:: Entries supplied ::
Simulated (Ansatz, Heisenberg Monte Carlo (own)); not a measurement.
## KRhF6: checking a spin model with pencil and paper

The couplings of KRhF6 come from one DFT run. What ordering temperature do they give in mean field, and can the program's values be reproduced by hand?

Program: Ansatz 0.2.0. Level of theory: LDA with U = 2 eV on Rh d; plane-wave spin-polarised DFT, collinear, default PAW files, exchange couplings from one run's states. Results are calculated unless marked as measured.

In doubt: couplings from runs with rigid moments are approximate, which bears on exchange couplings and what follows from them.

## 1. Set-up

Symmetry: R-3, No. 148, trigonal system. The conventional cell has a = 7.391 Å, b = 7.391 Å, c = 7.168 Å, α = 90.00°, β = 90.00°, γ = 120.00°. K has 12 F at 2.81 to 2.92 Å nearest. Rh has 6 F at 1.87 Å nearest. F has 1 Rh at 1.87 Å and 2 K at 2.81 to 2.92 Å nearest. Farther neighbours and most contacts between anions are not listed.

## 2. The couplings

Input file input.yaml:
:::

- **Work task**: Line by line, transcribe the material above without leaving anything out.

- **Answer area**:
Simulated (Ansatz, Heisenberg Monte Carlo (own)); not a measurement.
## KRhF6: checking a spin model with pencil and paper

The couplings of KRhF6 come from one DFT run. What ordering temperature do they give in mean field, and can the program's values be reproduced by hand?

Program: Ansatz 0.2.0. Level of theory: LDA with U = 2 eV on Rh d; plane-wave spin-polarised DFT, collinear, default PAW files, exchange couplings from one run's states. Results are calculated unless marked as measured.

In doubt: couplings from runs with rigid moments are approximate, which bears on exchange couplings and what follows from them.

## 1. Set-up

Symmetry: R-3, No. 148, trigonal system. The conventional cell has a = 7.391 Å, b = 7.391 Å, c = 7.168 Å, α = 90.00°, β = 90.00°, γ = 120.00°. K has 12 F at 2.81 to 2.92 Å nearest. Rh has 6 F at 1.87 Å nearest. F has 1 Rh at 1.87 Å and 2 K at 2.81 to 2.92 Å nearest. Farther neighbours and most contacts between anions are not listed.

## 2. The couplings

Input file input.yaml:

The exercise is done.